Exercise »
The required output consists solely of the lines from the top of the listing through the line containing "Question: Describe the path.", transcribed exactly.

Provided information »
::::::::::

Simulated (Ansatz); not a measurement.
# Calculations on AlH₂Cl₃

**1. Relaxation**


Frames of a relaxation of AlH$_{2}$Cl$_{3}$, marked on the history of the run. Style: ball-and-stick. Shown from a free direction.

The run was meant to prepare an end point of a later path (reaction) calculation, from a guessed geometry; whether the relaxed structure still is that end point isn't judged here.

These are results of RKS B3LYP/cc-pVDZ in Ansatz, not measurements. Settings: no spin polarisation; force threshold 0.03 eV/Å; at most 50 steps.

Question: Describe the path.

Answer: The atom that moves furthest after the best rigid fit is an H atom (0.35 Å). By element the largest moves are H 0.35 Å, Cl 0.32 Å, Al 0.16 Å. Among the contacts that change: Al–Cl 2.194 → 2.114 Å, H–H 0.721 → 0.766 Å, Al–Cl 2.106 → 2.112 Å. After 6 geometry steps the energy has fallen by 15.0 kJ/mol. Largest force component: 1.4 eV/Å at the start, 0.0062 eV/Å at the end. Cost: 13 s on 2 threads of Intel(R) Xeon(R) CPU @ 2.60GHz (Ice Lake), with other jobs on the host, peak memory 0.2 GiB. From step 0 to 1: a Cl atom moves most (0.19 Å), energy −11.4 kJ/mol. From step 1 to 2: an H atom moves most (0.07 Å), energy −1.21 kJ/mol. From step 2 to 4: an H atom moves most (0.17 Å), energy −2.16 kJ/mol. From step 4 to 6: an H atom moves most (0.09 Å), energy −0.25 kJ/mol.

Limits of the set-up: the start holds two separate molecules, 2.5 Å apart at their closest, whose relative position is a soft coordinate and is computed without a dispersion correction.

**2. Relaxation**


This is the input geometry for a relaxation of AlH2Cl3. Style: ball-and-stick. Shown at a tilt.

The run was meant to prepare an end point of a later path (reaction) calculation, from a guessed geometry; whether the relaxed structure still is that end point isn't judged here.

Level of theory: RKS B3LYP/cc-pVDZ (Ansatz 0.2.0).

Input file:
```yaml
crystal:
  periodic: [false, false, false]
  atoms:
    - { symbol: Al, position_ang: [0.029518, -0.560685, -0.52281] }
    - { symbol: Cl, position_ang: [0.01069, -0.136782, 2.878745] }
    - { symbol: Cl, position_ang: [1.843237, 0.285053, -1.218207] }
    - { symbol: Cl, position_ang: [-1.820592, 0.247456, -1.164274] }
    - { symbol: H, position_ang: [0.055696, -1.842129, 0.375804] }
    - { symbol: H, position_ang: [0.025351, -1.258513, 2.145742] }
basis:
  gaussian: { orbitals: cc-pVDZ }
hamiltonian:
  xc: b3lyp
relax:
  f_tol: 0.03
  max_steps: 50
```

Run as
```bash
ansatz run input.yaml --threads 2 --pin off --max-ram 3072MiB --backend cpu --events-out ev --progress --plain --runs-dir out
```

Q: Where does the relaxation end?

::::::::::

Answer space »
Simulated (Ansatz); not a measurement.
# Calculations on AlH₂Cl₃

**1. Relaxation**


Frames of a relaxation of AlH$_{2}$Cl$_{3}$, marked on the history of the run. Style: ball-and-stick. Shown from a free direction.

The run was meant to prepare an end point of a later path (reaction) calculation, from a guessed geometry; whether the relaxed structure still is that end point isn't judged here.

These are results of RKS B3LYP/cc-pVDZ in Ansatz, not measurements. Settings: no spin polarisation; force threshold 0.03 eV/Å; at most 50 steps.

Question: Describe the path.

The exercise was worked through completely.